Could you repeat every record below exactly as written?

*** RECORDED DATA ***

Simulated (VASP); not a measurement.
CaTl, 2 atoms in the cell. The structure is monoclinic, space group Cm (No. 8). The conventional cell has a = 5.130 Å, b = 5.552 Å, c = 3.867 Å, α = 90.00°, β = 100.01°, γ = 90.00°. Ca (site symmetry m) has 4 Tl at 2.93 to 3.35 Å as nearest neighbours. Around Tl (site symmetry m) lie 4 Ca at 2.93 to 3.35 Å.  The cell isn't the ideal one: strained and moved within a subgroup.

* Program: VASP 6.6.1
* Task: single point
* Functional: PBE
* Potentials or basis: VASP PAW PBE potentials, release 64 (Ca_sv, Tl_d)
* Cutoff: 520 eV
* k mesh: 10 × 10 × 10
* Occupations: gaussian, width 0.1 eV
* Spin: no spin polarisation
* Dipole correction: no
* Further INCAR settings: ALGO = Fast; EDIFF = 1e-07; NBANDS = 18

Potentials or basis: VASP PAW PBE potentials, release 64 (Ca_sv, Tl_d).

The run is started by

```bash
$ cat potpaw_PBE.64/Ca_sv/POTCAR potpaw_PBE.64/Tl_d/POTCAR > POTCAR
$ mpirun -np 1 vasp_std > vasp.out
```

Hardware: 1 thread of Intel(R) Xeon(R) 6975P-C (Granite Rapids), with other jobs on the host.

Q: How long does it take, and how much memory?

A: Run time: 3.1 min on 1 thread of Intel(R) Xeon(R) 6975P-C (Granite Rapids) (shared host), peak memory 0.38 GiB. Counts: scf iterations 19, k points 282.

***

RESPONSE:
Simulated (VASP); not a measurement.
CaTl, 2 atoms in the cell. The structure is monoclinic, space group Cm (No. 8). The conventional cell has a = 5.130 Å, b = 5.552 Å, c = 3.867 Å, α = 90.00°, β = 100.01°, γ = 90.00°. Ca (site symmetry m) has 4 Tl at 2.93 to 3.35 Å as nearest neighbours. Around Tl (site symmetry m) lie 4 Ca at 2.93 to 3.35 Å.  The cell isn't the ideal one: strained and moved within a subgroup.

* Program: VASP 6.6.1
* Task: single point
* Functional: PBE
* Potentials or basis: VASP PAW PBE potentials, release 64 (Ca_sv, Tl_d)
* Cutoff: 520 eV
* k mesh: 10 × 10 × 10
* Occupations: gaussian, width 0.1 eV
* Spin: no spin polarisation
* Dipole correction: no
* Further INCAR settings: ALGO = Fast; EDIFF = 1e-07; NBANDS = 18

Potentials or basis: VASP PAW PBE potentials, release 64 (Ca_sv, Tl_d).

The run is started by

```bash
$ cat potpaw_PBE.64/Ca_sv/POTCAR potpaw_PBE.64/Tl_d/POTCAR > POTCAR
$ mpirun -np 1 vasp_std > vasp.out
```

Hardware: 1 thread of Intel(R) Xeon(R) 6975P-C (Granite Rapids), with other jobs on the host.

Q: How long does it take, and how much memory?

A: Run time: 3.1 min on 1 thread of Intel(R) Xeon(R) 6975P-C (Granite Rapids) (shared host), peak memory 0.38 GiB. Counts: scf iterations 19, k points 282.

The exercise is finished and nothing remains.